Work request.
Reproduce each entry below verbatim.

Data for review.
Content starts
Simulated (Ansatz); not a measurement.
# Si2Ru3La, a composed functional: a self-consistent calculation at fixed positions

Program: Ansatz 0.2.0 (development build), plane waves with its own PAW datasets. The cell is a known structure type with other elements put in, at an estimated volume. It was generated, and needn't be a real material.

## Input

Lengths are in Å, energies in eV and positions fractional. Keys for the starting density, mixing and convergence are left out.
Content ends

Answer section.
Simulated (Ansatz); not a measurement.
# Si2Ru3La, a composed functional: a self-consistent calculation at fixed positions

Program: Ansatz 0.2.0 (development build), plane waves with its own PAW datasets. The cell is a known structure type with other elements put in, at an estimated volume. It was generated, and needn't be a real material.

## Input

Lengths are in Å, energies in eV and positions fractional. Keys for the starting density, mixing and convergence are left out.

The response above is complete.